Return the full listing below, unchanged.

(Provided records Opens)

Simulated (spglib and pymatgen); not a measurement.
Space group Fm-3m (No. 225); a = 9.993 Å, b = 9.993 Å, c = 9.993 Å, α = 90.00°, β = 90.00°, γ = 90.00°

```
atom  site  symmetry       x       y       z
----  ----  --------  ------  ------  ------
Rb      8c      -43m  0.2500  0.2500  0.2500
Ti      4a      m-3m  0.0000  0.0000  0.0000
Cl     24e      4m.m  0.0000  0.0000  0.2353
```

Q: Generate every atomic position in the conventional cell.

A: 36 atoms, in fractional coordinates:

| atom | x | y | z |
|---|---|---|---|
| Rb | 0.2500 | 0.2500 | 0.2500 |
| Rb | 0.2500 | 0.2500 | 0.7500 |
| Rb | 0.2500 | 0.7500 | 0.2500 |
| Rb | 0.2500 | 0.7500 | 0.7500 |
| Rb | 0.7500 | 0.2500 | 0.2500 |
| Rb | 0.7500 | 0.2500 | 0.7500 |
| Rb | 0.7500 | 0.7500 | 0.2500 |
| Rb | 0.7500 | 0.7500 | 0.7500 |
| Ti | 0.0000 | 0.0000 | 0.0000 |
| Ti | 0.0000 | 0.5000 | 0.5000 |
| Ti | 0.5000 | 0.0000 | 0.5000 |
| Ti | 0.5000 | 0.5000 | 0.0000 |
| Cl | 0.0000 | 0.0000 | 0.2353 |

(Provided records Closes)

> Task output:
Simulated (spglib and pymatgen); not a measurement.
Space group Fm-3m (No. 225); a = 9.993 Å, b = 9.993 Å, c = 9.993 Å, α = 90.00°, β = 90.00°, γ = 90.00°

```
atom  site  symmetry       x       y       z
----  ----  --------  ------  ------  ------
Rb      8c      -43m  0.2500  0.2500  0.2500
Ti      4a      m-3m  0.0000  0.0000  0.0000
Cl     24e      4m.m  0.0000  0.0000  0.2353
```

Q: Generate every atomic position in the conventional cell.

A: 36 atoms, in fractional coordinates:

| atom | x | y | z |
|---|---|---|---|
| Rb | 0.2500 | 0.2500 | 0.2500 |
| Rb | 0.2500 | 0.2500 | 0.7500 |
| Rb | 0.2500 | 0.7500 | 0.2500 |
| Rb | 0.2500 | 0.7500 | 0.7500 |
| Rb | 0.7500 | 0.2500 | 0.2500 |
| Rb | 0.7500 | 0.2500 | 0.7500 |
| Rb | 0.7500 | 0.7500 | 0.2500 |
| Rb | 0.7500 | 0.7500 | 0.7500 |
| Ti | 0.0000 | 0.0000 | 0.0000 |
| Ti | 0.0000 | 0.5000 | 0.5000 |
| Ti | 0.5000 | 0.0000 | 0.5000 |
| Ti | 0.5000 | 0.5000 | 0.0000 |
| Cl | 0.0000 | 0.0000 | 0.2353 |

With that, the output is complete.